## Requirement
Write the data out again in full, with no departure from the original.

## Entries supplied
□ □ □ □ □ □ □

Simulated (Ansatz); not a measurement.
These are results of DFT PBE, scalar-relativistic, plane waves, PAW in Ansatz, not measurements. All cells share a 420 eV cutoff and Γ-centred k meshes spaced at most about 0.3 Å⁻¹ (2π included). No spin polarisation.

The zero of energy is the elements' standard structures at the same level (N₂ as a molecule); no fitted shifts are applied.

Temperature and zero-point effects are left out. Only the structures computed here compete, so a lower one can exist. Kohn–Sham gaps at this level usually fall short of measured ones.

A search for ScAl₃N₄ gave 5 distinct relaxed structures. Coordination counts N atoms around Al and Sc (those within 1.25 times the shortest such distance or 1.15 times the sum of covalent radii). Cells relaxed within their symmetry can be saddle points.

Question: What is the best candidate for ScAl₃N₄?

□ □ □ □ □ □ □

## Written solution
Simulated (Ansatz); not a measurement.
These are results of DFT PBE, scalar-relativistic, plane waves, PAW in Ansatz, not measurements. All cells share a 420 eV cutoff and Γ-centred k meshes spaced at most about 0.3 Å⁻¹ (2π included). No spin polarisation.

The zero of energy is the elements' standard structures at the same level (N₂ as a molecule); no fitted shifts are applied.

Temperature and zero-point effects are left out. Only the structures computed here compete, so a lower one can exist. Kohn–Sham gaps at this level usually fall short of measured ones.

A search for ScAl₃N₄ gave 5 distinct relaxed structures. Coordination counts N atoms around Al and Sc (those within 1.25 times the shortest such distance or 1.15 times the sum of covalent radii). Cells relaxed within their symmetry can be saddle points.

Question: What is the best candidate for ScAl₃N₄?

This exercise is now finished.